#### Data provided:
Start of Block

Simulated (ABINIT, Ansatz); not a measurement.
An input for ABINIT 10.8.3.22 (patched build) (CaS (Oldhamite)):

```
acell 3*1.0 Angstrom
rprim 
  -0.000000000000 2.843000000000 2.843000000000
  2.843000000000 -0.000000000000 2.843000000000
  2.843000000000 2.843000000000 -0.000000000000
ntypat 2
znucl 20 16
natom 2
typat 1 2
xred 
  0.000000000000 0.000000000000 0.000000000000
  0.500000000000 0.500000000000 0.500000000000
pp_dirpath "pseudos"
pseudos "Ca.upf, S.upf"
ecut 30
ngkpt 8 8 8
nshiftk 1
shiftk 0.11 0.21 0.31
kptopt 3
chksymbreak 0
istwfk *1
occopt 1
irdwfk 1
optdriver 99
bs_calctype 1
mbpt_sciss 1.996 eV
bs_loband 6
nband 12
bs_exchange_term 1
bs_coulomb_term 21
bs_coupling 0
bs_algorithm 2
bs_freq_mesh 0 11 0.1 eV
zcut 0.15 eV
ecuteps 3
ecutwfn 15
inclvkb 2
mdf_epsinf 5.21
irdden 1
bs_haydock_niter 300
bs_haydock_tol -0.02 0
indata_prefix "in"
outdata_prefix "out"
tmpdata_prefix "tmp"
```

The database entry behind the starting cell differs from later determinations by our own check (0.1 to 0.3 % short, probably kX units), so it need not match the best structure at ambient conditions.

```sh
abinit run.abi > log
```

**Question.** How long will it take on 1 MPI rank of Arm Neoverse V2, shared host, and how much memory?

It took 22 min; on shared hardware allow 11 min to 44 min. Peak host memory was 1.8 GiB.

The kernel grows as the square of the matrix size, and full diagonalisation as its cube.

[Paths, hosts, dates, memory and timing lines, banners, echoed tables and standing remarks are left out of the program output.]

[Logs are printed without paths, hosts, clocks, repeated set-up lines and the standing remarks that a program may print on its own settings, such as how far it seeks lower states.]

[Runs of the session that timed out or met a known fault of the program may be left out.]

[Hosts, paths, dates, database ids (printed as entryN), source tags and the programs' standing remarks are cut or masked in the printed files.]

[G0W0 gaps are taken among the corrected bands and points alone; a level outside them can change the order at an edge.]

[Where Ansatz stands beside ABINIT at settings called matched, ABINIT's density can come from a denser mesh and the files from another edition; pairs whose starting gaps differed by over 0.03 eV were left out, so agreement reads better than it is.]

End of Block

#### Work instruction:
The answer must hold exactly the lines of the entries above, from the first line through the line that contains "[G0W0 gaps are", and no others.

#### Result:
Simulated (ABINIT, Ansatz); not a measurement.
An input for ABINIT 10.8.3.22 (patched build) (CaS (Oldhamite)):

```
acell 3*1.0 Angstrom
rprim 
  -0.000000000000 2.843000000000 2.843000000000
  2.843000000000 -0.000000000000 2.843000000000
  2.843000000000 2.843000000000 -0.000000000000
ntypat 2
znucl 20 16
natom 2
typat 1 2
xred 
  0.000000000000 0.000000000000 0.000000000000
  0.500000000000 0.500000000000 0.500000000000
pp_dirpath "pseudos"
pseudos "Ca.upf, S.upf"
ecut 30
ngkpt 8 8 8
nshiftk 1
shiftk 0.11 0.21 0.31
kptopt 3
chksymbreak 0
istwfk *1
occopt 1
irdwfk 1
optdriver 99
bs_calctype 1
mbpt_sciss 1.996 eV
bs_loband 6
nband 12
bs_exchange_term 1
bs_coulomb_term 21
bs_coupling 0
bs_algorithm 2
bs_freq_mesh 0 11 0.1 eV
zcut 0.15 eV
ecuteps 3
ecutwfn 15
inclvkb 2
mdf_epsinf 5.21
irdden 1
bs_haydock_niter 300
bs_haydock_tol -0.02 0
indata_prefix "in"
outdata_prefix "out"
tmpdata_prefix "tmp"
```

The database entry behind the starting cell differs from later determinations by our own check (0.1 to 0.3 % short, probably kX units), so it need not match the best structure at ambient conditions.

```sh
abinit run.abi > log
```

**Question.** How long will it take on 1 MPI rank of Arm Neoverse V2, shared host, and how much memory?

It took 22 min; on shared hardware allow 11 min to 44 min. Peak host memory was 1.8 GiB.

The kernel grows as the square of the matrix size, and full diagonalisation as its cube.

[Paths, hosts, dates, memory and timing lines, banners, echoed tables and standing remarks are left out of the program output.]

[Logs are printed without paths, hosts, clocks, repeated set-up lines and the standing remarks that a program may print on its own settings, such as how far it seeks lower states.]

[Runs of the session that timed out or met a known fault of the program may be left out.]

[Hosts, paths, dates, database ids (printed as entryN), source tags and the programs' standing remarks are cut or masked in the printed files.]

[G0W0 gaps are taken among the corrected bands and points alone; a level outside them can change the order at an edge.]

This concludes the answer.